INFORMATION PROVIDED:
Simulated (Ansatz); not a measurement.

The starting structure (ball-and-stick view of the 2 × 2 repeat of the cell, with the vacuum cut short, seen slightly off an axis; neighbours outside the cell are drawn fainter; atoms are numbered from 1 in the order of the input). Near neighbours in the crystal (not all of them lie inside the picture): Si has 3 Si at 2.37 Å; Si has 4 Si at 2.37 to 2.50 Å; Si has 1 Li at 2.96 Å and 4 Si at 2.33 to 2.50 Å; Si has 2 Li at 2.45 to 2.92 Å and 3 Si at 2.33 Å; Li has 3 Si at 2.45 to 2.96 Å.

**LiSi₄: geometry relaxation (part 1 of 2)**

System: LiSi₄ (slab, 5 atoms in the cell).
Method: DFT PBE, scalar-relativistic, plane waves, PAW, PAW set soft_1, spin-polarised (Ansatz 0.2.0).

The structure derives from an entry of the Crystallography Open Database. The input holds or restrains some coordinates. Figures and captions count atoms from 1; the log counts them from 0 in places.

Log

WORK REQUEST: Once the line containing "Method: DFT PBE, scalar-relativistic, plane" has been written out, please stop; every line before it, back to the first line of the records above, should be given exactly.

RESULT:
Simulated (Ansatz); not a measurement.

The starting structure (ball-and-stick view of the 2 × 2 repeat of the cell, with the vacuum cut short, seen slightly off an axis; neighbours outside the cell are drawn fainter; atoms are numbered from 1 in the order of the input). Near neighbours in the crystal (not all of them lie inside the picture): Si has 3 Si at 2.37 Å; Si has 4 Si at 2.37 to 2.50 Å; Si has 1 Li at 2.96 Å and 4 Si at 2.33 to 2.50 Å; Si has 2 Li at 2.45 to 2.92 Å and 3 Si at 2.33 Å; Li has 3 Si at 2.45 to 2.96 Å.

**LiSi₄: geometry relaxation (part 1 of 2)**

System: LiSi₄ (slab, 5 atoms in the cell).
Method: DFT PBE, scalar-relativistic, plane waves, PAW, PAW set soft_1, spin-polarised (Ansatz 0.2.0).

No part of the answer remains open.